- INFORMATION SUPPLIED -
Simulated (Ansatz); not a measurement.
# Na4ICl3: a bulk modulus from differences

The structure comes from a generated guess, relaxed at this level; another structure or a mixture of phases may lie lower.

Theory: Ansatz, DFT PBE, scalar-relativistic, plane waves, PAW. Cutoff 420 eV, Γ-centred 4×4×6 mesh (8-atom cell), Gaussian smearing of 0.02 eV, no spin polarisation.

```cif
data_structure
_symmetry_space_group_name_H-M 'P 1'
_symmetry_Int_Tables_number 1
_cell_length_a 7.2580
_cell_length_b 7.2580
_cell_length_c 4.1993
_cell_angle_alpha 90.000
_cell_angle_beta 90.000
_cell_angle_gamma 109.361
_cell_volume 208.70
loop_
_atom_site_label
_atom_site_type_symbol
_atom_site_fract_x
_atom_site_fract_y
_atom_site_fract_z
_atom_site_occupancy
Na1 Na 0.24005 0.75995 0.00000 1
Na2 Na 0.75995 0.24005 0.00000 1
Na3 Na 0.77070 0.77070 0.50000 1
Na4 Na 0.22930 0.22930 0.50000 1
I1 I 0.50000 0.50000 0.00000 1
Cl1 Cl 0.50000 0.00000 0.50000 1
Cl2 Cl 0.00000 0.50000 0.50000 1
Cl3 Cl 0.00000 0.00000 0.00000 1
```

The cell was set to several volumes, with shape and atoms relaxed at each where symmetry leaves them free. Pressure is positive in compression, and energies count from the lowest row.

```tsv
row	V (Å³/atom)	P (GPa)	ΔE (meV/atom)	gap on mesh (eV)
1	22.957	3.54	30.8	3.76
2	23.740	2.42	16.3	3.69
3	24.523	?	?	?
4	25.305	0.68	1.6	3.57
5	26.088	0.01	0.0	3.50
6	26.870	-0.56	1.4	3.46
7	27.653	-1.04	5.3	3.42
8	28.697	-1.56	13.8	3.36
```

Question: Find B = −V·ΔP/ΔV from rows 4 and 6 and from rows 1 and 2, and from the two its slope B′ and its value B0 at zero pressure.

- WORK ORDER -
Restate the listing word for word, but only from its first line through the line with "The structure comes", keeping both end lines.

- RESPONSE BOX -
Simulated (Ansatz); not a measurement.
# Na4ICl3: a bulk modulus from differences

The structure comes from a generated guess, relaxed at this level; another structure or a mixture of phases may lie lower.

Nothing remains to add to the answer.